# EXERCISE:
Give again, word for word, each line from the top of the listing through the line that holds "## 1. The starting structure".

──────

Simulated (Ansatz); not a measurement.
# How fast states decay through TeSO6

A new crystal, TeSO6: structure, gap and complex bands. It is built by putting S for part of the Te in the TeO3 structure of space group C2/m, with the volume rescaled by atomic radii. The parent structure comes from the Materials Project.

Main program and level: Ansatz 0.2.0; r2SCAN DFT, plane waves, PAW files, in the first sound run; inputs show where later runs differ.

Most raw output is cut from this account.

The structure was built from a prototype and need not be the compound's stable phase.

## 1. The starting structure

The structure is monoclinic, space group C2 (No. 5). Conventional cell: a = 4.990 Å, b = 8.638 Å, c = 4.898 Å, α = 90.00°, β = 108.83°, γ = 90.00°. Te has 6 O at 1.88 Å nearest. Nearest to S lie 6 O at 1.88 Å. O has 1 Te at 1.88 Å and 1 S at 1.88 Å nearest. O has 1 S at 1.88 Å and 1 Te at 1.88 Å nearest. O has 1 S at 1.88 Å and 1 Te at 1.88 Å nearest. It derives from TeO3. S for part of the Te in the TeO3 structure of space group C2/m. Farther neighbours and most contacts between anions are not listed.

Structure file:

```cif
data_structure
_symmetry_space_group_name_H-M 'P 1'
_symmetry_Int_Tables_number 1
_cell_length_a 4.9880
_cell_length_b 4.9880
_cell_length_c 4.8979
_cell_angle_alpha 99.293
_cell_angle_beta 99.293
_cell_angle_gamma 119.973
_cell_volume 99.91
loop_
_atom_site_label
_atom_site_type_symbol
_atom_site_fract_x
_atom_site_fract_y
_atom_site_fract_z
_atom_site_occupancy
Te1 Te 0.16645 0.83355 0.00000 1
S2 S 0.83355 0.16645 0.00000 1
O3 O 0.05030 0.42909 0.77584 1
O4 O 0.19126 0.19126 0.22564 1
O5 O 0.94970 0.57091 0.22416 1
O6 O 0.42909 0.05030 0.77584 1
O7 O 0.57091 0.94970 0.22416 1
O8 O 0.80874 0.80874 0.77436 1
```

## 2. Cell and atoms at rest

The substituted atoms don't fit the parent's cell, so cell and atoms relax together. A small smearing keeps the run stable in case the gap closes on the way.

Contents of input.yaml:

──────

# TASK ANSWER:
Simulated (Ansatz); not a measurement.
# How fast states decay through TeSO6

A new crystal, TeSO6: structure, gap and complex bands. It is built by putting S for part of the Te in the TeO3 structure of space group C2/m, with the volume rescaled by atomic radii. The parent structure comes from the Materials Project.

Main program and level: Ansatz 0.2.0; r2SCAN DFT, plane waves, PAW files, in the first sound run; inputs show where later runs differ.

Most raw output is cut from this account.

The structure was built from a prototype and need not be the compound's stable phase.

## 1. The starting structure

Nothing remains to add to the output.